> _Work task_
Starting at the line containing "Results of the" and ending at the line containing "The largest force", print every line of the material below exactly, both ends included, and stop there.

> _Given information_
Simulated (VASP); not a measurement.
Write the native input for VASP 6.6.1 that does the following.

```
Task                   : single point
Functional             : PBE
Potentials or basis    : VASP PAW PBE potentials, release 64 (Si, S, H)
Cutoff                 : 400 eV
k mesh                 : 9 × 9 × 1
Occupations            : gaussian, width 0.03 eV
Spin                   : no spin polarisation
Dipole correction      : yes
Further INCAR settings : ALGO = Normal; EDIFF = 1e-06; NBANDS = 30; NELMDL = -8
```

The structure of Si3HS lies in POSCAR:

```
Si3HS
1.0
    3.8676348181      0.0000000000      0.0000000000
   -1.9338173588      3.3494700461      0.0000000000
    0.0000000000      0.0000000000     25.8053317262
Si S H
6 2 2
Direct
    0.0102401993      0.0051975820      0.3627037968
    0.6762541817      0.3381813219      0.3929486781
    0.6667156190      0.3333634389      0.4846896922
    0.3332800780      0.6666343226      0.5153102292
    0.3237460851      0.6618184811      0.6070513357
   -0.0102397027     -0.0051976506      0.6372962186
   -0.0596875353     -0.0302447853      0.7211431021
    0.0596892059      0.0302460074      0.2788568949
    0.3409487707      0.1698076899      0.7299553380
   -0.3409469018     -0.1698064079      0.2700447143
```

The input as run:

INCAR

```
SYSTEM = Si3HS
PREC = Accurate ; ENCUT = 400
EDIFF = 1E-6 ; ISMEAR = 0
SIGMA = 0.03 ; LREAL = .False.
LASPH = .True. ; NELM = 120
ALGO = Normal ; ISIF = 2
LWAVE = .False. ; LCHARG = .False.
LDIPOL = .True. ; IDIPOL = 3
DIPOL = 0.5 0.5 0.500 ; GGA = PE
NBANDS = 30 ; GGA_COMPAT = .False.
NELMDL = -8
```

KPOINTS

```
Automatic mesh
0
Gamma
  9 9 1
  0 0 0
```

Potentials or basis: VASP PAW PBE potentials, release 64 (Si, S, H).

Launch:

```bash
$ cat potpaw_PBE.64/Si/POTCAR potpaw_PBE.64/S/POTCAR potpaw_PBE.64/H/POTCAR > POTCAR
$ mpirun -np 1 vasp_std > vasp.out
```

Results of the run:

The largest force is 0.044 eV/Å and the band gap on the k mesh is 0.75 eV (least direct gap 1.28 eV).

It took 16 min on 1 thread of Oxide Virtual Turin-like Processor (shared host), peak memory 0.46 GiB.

> _Answer section_
Results of the run:

The largest force is 0.044 eV/Å and the band gap on the k mesh is 0.75 eV (least direct gap 1.28 eV).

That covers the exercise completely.